The reply should contain each record below, returned exactly as given.

Supplied material: Begin

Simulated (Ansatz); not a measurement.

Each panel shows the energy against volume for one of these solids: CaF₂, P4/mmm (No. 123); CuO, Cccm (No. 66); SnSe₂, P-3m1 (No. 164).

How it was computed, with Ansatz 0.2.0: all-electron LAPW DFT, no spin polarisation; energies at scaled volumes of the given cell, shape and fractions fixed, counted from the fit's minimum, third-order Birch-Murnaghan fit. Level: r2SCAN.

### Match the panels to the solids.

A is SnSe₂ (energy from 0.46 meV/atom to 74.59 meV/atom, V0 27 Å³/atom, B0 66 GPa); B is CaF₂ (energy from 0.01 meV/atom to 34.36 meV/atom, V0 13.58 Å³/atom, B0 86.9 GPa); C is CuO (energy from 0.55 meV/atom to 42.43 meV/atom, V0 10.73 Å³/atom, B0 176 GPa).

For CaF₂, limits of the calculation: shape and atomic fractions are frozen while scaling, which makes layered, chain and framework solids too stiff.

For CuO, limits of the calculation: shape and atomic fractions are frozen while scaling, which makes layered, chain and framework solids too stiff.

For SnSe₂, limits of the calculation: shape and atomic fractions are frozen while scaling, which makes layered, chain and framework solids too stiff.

Supplied material: End

#### Worked solution:
Simulated (Ansatz); not a measurement.

Each panel shows the energy against volume for one of these solids: CaF₂, P4/mmm (No. 123); CuO, Cccm (No. 66); SnSe₂, P-3m1 (No. 164).

How it was computed, with Ansatz 0.2.0: all-electron LAPW DFT, no spin polarisation; energies at scaled volumes of the given cell, shape and fractions fixed, counted from the fit's minimum, third-order Birch-Murnaghan fit. Level: r2SCAN.

### Match the panels to the solids.

A is SnSe₂ (energy from 0.46 meV/atom to 74.59 meV/atom, V0 27 Å³/atom, B0 66 GPa); B is CaF₂ (energy from 0.01 meV/atom to 34.36 meV/atom, V0 13.58 Å³/atom, B0 86.9 GPa); C is CuO (energy from 0.55 meV/atom to 42.43 meV/atom, V0 10.73 Å³/atom, B0 176 GPa).

For CaF₂, limits of the calculation: shape and atomic fractions are frozen while scaling, which makes layered, chain and framework solids too stiff.

For CuO, limits of the calculation: shape and atomic fractions are frozen while scaling, which makes layered, chain and framework solids too stiff.

For SnSe₂, limits of the calculation: shape and atomic fractions are frozen while scaling, which makes layered, chain and framework solids too stiff.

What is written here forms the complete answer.